## RECORDS SHOWN
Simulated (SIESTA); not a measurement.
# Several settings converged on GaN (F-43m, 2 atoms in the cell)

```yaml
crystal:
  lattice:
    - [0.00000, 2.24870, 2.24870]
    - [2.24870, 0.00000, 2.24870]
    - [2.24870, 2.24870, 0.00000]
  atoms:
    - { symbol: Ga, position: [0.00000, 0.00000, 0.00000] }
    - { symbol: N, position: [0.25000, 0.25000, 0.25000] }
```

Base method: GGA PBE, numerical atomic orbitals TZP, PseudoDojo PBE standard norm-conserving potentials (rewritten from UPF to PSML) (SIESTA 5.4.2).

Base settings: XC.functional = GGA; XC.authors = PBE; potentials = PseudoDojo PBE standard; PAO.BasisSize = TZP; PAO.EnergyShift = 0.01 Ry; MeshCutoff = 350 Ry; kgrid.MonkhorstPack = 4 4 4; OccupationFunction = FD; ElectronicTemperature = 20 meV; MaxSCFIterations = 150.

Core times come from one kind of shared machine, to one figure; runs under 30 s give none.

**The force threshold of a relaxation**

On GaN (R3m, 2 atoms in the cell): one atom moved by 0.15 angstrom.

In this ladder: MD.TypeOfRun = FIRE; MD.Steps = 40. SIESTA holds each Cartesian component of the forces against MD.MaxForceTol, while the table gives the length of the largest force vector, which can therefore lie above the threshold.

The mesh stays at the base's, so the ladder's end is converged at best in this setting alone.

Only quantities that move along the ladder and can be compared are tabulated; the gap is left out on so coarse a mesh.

## ASSIGNMENT
Print, please, the lines from the first line of the material through the line that contains "On GaN (R3m, 2", exactly as written and with nothing added.

## WRITTEN ANSWER
Simulated (SIESTA); not a measurement.
# Several settings converged on GaN (F-43m, 2 atoms in the cell)

```yaml
crystal:
  lattice:
    - [0.00000, 2.24870, 2.24870]
    - [2.24870, 0.00000, 2.24870]
    - [2.24870, 2.24870, 0.00000]
  atoms:
    - { symbol: Ga, position: [0.00000, 0.00000, 0.00000] }
    - { symbol: N, position: [0.25000, 0.25000, 0.25000] }
```

Base method: GGA PBE, numerical atomic orbitals TZP, PseudoDojo PBE standard norm-conserving potentials (rewritten from UPF to PSML) (SIESTA 5.4.2).

Base settings: XC.functional = GGA; XC.authors = PBE; potentials = PseudoDojo PBE standard; PAO.BasisSize = TZP; PAO.EnergyShift = 0.01 Ry; MeshCutoff = 350 Ry; kgrid.MonkhorstPack = 4 4 4; OccupationFunction = FD; ElectronicTemperature = 20 meV; MaxSCFIterations = 150.

Core times come from one kind of shared machine, to one figure; runs under 30 s give none.

**The force threshold of a relaxation**

On GaN (R3m, 2 atoms in the cell): one atom moved by 0.15 angstrom.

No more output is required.